[[ Provided data, beginning ]]
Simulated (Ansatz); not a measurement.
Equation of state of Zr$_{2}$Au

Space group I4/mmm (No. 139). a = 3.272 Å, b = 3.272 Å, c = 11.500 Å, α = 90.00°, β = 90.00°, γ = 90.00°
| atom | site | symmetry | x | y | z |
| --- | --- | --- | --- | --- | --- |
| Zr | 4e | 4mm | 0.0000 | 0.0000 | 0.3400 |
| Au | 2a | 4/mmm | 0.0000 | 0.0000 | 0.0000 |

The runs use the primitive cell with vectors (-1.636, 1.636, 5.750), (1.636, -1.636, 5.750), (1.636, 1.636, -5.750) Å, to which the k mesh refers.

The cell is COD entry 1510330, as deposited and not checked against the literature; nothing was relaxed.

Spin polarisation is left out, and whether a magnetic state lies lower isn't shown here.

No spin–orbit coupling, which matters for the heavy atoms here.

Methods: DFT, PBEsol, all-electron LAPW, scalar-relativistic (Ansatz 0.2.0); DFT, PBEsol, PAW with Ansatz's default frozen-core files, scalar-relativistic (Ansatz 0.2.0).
[[ Provided data, end ]]

- [Exercise]:
The stretch of entries above that starts with the line containing "0.0000 | 0.3400 |" and goes on through the line containing "No spin–orbit coupling, which" is to be transcribed exactly, and no other line is to be transcribed.

- [Response area]:
| Zr | 4e | 4mm | 0.0000 | 0.0000 | 0.3400 |
| Au | 2a | 4/mmm | 0.0000 | 0.0000 | 0.0000 |

The runs use the primitive cell with vectors (-1.636, 1.636, 5.750), (1.636, -1.636, 5.750), (1.636, 1.636, -5.750) Å, to which the k mesh refers.

The cell is COD entry 1510330, as deposited and not checked against the literature; nothing was relaxed.

Spin polarisation is left out, and whether a magnetic state lies lower isn't shown here.

No spin–orbit coupling, which matters for the heavy atoms here.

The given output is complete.